++++++++++++++++++++

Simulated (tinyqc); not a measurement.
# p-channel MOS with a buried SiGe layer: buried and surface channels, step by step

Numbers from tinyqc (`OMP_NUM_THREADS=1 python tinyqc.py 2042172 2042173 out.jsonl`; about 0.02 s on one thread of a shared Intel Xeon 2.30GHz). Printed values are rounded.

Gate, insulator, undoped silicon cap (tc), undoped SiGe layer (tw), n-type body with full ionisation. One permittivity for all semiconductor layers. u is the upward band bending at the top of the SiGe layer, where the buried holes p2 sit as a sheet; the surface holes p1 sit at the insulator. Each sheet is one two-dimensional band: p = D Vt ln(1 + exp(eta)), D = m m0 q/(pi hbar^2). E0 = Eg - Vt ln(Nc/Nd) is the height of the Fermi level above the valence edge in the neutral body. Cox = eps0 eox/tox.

++++++++++++++++++++

Repeat the data. Leave nothing out and change nothing.

Simulated (tinyqc); not a measurement.
# p-channel MOS with a buried SiGe layer: buried and surface channels, step by step

Numbers from tinyqc (`OMP_NUM_THREADS=1 python tinyqc.py 2042172 2042173 out.jsonl`; about 0.02 s on one thread of a shared Intel Xeon 2.30GHz). Printed values are rounded.

Gate, insulator, undoped silicon cap (tc), undoped SiGe layer (tw), n-type body with full ionisation. One permittivity for all semiconductor layers. u is the upward band bending at the top of the SiGe layer, where the buried holes p2 sit as a sheet; the surface holes p1 sit at the insulator. Each sheet is one two-dimensional band: p = D Vt ln(1 + exp(eta)), D = m m0 q/(pi hbar^2). E0 = Eg - Vt ln(Nc/Nd) is the height of the Fermi level above the valence edge in the neutral body. Cox = eps0 eox/tox.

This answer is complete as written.